————————
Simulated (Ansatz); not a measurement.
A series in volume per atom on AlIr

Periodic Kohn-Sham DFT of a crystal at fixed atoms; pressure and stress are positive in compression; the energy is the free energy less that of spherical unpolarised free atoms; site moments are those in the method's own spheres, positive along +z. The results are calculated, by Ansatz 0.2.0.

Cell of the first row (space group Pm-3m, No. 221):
————————

WORK REQUEST >>
Each line must be set down again exactly as above, with no line omitted.

EXERCISE ANSWER >>
Simulated (Ansatz); not a measurement.
A series in volume per atom on AlIr

Periodic Kohn-Sham DFT of a crystal at fixed atoms; pressure and stress are positive in compression; the energy is the free energy less that of spherical unpolarised free atoms; site moments are those in the method's own spheres, positive along +z. The results are calculated, by Ansatz 0.2.0.

Cell of the first row (space group Pm-3m, No. 221):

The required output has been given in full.